Return all of the entries exactly as written.

BEGIN
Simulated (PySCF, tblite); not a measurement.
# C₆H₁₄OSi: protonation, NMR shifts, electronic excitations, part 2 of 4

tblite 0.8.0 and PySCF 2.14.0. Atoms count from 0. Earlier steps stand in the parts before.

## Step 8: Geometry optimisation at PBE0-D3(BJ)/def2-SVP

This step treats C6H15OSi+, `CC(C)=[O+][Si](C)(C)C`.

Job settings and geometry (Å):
END

RESPONSE
Simulated (PySCF, tblite); not a measurement.
# C₆H₁₄OSi: protonation, NMR shifts, electronic excitations, part 2 of 4

tblite 0.8.0 and PySCF 2.14.0. Atoms count from 0. Earlier steps stand in the parts before.

## Step 8: Geometry optimisation at PBE0-D3(BJ)/def2-SVP

This step treats C6H15OSi+, `CC(C)=[O+][Si](C)(C)C`.

Job settings and geometry (Å):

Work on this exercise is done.